» **PROVIDED INFORMATION**
··········
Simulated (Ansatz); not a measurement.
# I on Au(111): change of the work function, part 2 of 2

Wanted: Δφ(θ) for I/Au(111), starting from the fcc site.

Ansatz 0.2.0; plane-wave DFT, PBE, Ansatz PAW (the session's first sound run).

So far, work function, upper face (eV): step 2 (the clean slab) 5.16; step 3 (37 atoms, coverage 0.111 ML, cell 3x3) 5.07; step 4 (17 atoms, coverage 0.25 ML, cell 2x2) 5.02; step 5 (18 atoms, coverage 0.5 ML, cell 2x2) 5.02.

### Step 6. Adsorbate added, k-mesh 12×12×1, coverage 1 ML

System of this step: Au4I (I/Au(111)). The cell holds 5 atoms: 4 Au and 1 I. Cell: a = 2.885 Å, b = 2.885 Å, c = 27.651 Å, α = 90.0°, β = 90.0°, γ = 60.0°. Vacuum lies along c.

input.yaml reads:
··········

» **ACTION ITEM**
Repeat, word for word, every line above.

» **SOLUTION**
Simulated (Ansatz); not a measurement.
# I on Au(111): change of the work function, part 2 of 2

Wanted: Δφ(θ) for I/Au(111), starting from the fcc site.

Ansatz 0.2.0; plane-wave DFT, PBE, Ansatz PAW (the session's first sound run).

So far, work function, upper face (eV): step 2 (the clean slab) 5.16; step 3 (37 atoms, coverage 0.111 ML, cell 3x3) 5.07; step 4 (17 atoms, coverage 0.25 ML, cell 2x2) 5.02; step 5 (18 atoms, coverage 0.5 ML, cell 2x2) 5.02.

### Step 6. Adsorbate added, k-mesh 12×12×1, coverage 1 ML

System of this step: Au4I (I/Au(111)). The cell holds 5 atoms: 4 Au and 1 I. Cell: a = 2.885 Å, b = 2.885 Å, c = 27.651 Å, α = 90.0°, β = 90.0°, γ = 60.0°. Vacuum lies along c.

input.yaml reads:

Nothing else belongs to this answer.